--- REQUIREMENT ---
Reproduce, from the lines below, exactly the stretch that begins at the line containing "Cl is adjusted to close the charge balance." and ends at the line containing "A: Sr+2 (82 %), SrSO4 (15 %), SrHCO3+ (3.3 %)", both included.

********

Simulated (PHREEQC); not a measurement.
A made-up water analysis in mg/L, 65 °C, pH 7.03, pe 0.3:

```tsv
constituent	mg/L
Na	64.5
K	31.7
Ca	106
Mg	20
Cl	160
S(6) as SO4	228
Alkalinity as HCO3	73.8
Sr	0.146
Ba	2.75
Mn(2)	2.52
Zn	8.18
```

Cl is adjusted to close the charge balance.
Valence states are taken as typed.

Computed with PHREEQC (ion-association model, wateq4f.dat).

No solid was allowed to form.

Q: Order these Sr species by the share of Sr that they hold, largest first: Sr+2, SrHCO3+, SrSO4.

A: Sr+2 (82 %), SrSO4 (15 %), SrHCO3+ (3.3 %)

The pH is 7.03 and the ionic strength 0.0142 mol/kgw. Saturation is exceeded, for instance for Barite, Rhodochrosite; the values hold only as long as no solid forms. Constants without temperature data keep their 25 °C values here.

********

--- WORKED SOLUTION ---
Cl is adjusted to close the charge balance.
Valence states are taken as typed.

Computed with PHREEQC (ion-association model, wateq4f.dat).

No solid was allowed to form.

Q: Order these Sr species by the share of Sr that they hold, largest first: Sr+2, SrHCO3+, SrSO4.

A: Sr+2 (82 %), SrSO4 (15 %), SrHCO3+ (3.3 %)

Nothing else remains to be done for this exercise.